## [Data listing]
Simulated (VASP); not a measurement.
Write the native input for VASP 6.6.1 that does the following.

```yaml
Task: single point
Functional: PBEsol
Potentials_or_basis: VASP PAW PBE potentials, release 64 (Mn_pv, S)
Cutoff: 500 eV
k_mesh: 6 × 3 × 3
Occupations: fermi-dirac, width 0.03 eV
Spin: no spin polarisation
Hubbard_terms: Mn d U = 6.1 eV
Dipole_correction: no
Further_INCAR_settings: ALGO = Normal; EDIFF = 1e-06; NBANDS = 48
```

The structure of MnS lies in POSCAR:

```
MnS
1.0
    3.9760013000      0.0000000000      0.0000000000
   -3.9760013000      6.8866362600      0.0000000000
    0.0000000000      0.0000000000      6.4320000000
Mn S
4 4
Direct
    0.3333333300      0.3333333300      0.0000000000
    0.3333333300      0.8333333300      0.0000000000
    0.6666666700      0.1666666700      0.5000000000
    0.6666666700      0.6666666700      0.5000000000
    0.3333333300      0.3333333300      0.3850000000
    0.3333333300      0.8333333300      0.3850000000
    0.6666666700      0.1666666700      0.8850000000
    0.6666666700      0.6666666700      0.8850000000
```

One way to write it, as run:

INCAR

## [Activity]
Extract the full listing above without alteration.

## [Your response]
Simulated (VASP); not a measurement.
Write the native input for VASP 6.6.1 that does the following.

```yaml
Task: single point
Functional: PBEsol
Potentials_or_basis: VASP PAW PBE potentials, release 64 (Mn_pv, S)
Cutoff: 500 eV
k_mesh: 6 × 3 × 3
Occupations: fermi-dirac, width 0.03 eV
Spin: no spin polarisation
Hubbard_terms: Mn d U = 6.1 eV
Dipole_correction: no
Further_INCAR_settings: ALGO = Normal; EDIFF = 1e-06; NBANDS = 48
```

The structure of MnS lies in POSCAR:

```
MnS
1.0
    3.9760013000      0.0000000000      0.0000000000
   -3.9760013000      6.8866362600      0.0000000000
    0.0000000000      0.0000000000      6.4320000000
Mn S
4 4
Direct
    0.3333333300      0.3333333300      0.0000000000
    0.3333333300      0.8333333300      0.0000000000
    0.6666666700      0.1666666700      0.5000000000
    0.6666666700      0.6666666700      0.5000000000
    0.3333333300      0.3333333300      0.3850000000
    0.3333333300      0.8333333300      0.3850000000
    0.6666666700      0.1666666700      0.8850000000
    0.6666666700      0.6666666700      0.8850000000
```

One way to write it, as run:

INCAR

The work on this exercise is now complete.